Data section:
+++
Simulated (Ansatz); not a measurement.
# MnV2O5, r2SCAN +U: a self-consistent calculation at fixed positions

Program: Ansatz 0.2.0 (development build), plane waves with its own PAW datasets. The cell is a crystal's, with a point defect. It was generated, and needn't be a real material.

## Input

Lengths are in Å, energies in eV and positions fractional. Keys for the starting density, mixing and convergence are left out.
+++

Task item:
Your answer should be exactly the lines of the data above, from the first through the line containing "# MnV2O5, r2SCAN".

Task solution:
Simulated (Ansatz); not a measurement.
# MnV2O5, r2SCAN +U: a self-consistent calculation at fixed positions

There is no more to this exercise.